## Data to examine
■ ■ ■

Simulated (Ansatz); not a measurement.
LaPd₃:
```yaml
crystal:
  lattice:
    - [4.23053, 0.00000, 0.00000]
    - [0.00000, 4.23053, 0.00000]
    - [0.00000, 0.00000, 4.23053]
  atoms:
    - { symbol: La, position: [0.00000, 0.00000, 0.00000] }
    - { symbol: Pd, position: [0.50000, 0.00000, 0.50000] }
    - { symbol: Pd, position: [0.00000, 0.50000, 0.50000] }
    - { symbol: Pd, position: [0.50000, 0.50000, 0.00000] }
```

■ ■ ■

## Work item
Give back every line above, unchanged.

## Written solution
Simulated (Ansatz); not a measurement.
LaPd₃:
```yaml
crystal:
  lattice:
    - [4.23053, 0.00000, 0.00000]
    - [0.00000, 4.23053, 0.00000]
    - [0.00000, 0.00000, 4.23053]
  atoms:
    - { symbol: La, position: [0.00000, 0.00000, 0.00000] }
    - { symbol: Pd, position: [0.50000, 0.00000, 0.50000] }
    - { symbol: Pd, position: [0.00000, 0.50000, 0.50000] }
    - { symbol: Pd, position: [0.50000, 0.50000, 0.00000] }
```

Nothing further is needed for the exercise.